§ **Work instruction**
Output each line of the listing that follows, with every character kept as it is.

BEGIN Data to examine
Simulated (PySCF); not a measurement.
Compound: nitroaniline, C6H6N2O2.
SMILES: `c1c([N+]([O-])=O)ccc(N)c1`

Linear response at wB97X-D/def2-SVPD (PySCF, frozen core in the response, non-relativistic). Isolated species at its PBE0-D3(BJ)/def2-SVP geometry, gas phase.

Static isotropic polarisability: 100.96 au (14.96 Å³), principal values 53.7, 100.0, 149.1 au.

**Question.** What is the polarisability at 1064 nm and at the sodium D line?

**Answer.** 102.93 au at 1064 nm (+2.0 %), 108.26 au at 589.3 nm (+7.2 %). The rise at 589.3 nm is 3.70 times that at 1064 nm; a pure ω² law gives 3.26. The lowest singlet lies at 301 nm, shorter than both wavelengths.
END Data to examine

§ **Problem solution**
Simulated (PySCF); not a measurement.
Compound: nitroaniline, C6H6N2O2.
SMILES: `c1c([N+]([O-])=O)ccc(N)c1`

Linear response at wB97X-D/def2-SVPD (PySCF, frozen core in the response, non-relativistic). Isolated species at its PBE0-D3(BJ)/def2-SVP geometry, gas phase.

Static isotropic polarisability: 100.96 au (14.96 Å³), principal values 53.7, 100.0, 149.1 au.

**Question.** What is the polarisability at 1064 nm and at the sodium D line?

**Answer.** 102.93 au at 1064 nm (+2.0 %), 108.26 au at 589.3 nm (+7.2 %). The rise at 589.3 nm is 3.70 times that at 1064 nm; a pure ω² law gives 3.26. The lowest singlet lies at 301 nm, shorter than both wavelengths.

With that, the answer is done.